• [Work task]
Two lines in the listing below mark the span: one contains "Question: Some entries" and one contains "- PBE0-D4 (Ansatz), value (meV/Å²): 22.5". Reproduce both of them and everything between, exactly.

• [Information supplied]

[Start of Attachment]

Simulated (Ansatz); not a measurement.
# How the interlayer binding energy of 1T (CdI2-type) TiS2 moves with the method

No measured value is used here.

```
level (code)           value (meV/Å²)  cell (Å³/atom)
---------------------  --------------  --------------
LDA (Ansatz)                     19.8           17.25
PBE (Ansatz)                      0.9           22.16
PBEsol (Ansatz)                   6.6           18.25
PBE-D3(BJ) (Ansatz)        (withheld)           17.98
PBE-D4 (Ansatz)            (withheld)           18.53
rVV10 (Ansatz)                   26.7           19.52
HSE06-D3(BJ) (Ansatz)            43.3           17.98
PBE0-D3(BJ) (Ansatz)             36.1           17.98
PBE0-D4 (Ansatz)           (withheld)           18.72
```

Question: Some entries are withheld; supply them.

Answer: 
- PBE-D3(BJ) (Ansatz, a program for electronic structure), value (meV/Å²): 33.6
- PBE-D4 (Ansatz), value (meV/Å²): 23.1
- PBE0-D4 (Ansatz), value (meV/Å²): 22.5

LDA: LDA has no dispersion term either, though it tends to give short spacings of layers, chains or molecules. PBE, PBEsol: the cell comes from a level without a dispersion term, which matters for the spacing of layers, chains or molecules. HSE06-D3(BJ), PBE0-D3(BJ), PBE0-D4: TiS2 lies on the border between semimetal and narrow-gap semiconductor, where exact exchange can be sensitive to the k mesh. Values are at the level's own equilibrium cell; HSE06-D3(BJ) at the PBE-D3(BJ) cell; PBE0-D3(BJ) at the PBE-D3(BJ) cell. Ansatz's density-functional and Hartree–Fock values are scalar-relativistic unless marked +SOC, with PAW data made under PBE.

[End of Attachment]

• [Task response]
Question: Some entries are withheld; supply them.

Answer: 
- PBE-D3(BJ) (Ansatz, a program for electronic structure), value (meV/Å²): 33.6
- PBE-D4 (Ansatz), value (meV/Å²): 23.1
- PBE0-D4 (Ansatz), value (meV/Å²): 22.5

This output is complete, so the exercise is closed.